--

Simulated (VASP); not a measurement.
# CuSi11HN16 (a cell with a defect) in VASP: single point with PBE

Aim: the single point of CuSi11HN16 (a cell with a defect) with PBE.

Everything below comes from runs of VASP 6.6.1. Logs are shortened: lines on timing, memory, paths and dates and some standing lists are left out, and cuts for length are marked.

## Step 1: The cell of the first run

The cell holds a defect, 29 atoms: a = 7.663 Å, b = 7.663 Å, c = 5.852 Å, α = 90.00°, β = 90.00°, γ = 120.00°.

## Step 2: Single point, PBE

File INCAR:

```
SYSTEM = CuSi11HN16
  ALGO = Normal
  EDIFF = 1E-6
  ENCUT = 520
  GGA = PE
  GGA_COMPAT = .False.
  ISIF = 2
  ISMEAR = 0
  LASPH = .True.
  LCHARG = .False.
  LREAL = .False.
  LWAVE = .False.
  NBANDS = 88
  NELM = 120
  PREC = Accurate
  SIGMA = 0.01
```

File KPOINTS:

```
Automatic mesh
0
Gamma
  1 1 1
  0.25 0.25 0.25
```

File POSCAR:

--

Starting with the first line of the listing above, copy each line exactly until you have copied the line containing "Everything below comes". Stop there.

Simulated (VASP); not a measurement.
# CuSi11HN16 (a cell with a defect) in VASP: single point with PBE

Aim: the single point of CuSi11HN16 (a cell with a defect) with PBE.

Everything below comes from runs of VASP 6.6.1. Logs are shortened: lines on timing, memory, paths and dates and some standing lists are left out, and cuts for length are marked.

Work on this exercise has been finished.